» **Work request**
Repeat the records below line by line, exactly, finishing on the line that contains "144.1 | 1.01 |".

» **Available data**
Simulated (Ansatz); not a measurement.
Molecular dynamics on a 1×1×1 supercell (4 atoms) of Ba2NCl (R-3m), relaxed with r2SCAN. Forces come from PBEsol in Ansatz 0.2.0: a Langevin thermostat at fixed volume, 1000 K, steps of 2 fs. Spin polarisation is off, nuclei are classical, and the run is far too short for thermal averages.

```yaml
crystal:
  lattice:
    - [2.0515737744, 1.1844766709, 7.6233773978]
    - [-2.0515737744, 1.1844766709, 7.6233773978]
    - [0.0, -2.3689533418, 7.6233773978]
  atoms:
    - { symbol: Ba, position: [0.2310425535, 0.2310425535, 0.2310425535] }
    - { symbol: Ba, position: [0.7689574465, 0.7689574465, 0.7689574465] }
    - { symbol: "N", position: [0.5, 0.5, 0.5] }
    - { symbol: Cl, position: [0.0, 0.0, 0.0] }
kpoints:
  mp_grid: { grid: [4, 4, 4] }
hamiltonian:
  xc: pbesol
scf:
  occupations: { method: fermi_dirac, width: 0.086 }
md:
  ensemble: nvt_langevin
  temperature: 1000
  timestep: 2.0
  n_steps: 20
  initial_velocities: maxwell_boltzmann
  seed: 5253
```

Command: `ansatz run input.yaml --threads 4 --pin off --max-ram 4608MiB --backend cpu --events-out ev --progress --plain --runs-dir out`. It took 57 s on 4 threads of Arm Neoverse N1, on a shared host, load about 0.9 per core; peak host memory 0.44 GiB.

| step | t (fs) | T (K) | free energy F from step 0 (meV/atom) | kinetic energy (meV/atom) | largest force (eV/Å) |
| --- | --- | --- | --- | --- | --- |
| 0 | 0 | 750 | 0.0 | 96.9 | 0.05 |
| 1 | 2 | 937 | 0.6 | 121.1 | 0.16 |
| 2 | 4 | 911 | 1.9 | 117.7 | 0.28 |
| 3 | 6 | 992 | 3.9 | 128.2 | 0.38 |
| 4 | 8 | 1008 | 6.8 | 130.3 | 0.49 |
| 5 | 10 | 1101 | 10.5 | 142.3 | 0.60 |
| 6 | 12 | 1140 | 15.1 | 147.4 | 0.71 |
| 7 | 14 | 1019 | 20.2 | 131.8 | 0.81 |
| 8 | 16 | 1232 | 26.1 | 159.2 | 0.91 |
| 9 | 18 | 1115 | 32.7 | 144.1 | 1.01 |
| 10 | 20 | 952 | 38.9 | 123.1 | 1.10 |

» **Response area**
Simulated (Ansatz); not a measurement.
Molecular dynamics on a 1×1×1 supercell (4 atoms) of Ba2NCl (R-3m), relaxed with r2SCAN. Forces come from PBEsol in Ansatz 0.2.0: a Langevin thermostat at fixed volume, 1000 K, steps of 2 fs. Spin polarisation is off, nuclei are classical, and the run is far too short for thermal averages.

```yaml
crystal:
  lattice:
    - [2.0515737744, 1.1844766709, 7.6233773978]
    - [-2.0515737744, 1.1844766709, 7.6233773978]
    - [0.0, -2.3689533418, 7.6233773978]
  atoms:
    - { symbol: Ba, position: [0.2310425535, 0.2310425535, 0.2310425535] }
    - { symbol: Ba, position: [0.7689574465, 0.7689574465, 0.7689574465] }
    - { symbol: "N", position: [0.5, 0.5, 0.5] }
    - { symbol: Cl, position: [0.0, 0.0, 0.0] }
kpoints:
  mp_grid: { grid: [4, 4, 4] }
hamiltonian:
  xc: pbesol
scf:
  occupations: { method: fermi_dirac, width: 0.086 }
md:
  ensemble: nvt_langevin
  temperature: 1000
  timestep: 2.0
  n_steps: 20
  initial_velocities: maxwell_boltzmann
  seed: 5253
```

Command: `ansatz run input.yaml --threads 4 --pin off --max-ram 4608MiB --backend cpu --events-out ev --progress --plain --runs-dir out`. It took 57 s on 4 threads of Arm Neoverse N1, on a shared host, load about 0.9 per core; peak host memory 0.44 GiB.

| step | t (fs) | T (K) | free energy F from step 0 (meV/atom) | kinetic energy (meV/atom) | largest force (eV/Å) |
| --- | --- | --- | --- | --- | --- |
| 0 | 0 | 750 | 0.0 | 96.9 | 0.05 |
| 1 | 2 | 937 | 0.6 | 121.1 | 0.16 |
| 2 | 4 | 911 | 1.9 | 117.7 | 0.28 |
| 3 | 6 | 992 | 3.9 | 128.2 | 0.38 |
| 4 | 8 | 1008 | 6.8 | 130.3 | 0.49 |
| 5 | 10 | 1101 | 10.5 | 142.3 | 0.60 |
| 6 | 12 | 1140 | 15.1 | 147.4 | 0.71 |
| 7 | 14 | 1019 | 20.2 | 131.8 | 0.81 |
| 8 | 16 | 1232 | 26.1 | 159.2 | 0.91 |
| 9 | 18 | 1115 | 32.7 | 144.1 | 1.01 |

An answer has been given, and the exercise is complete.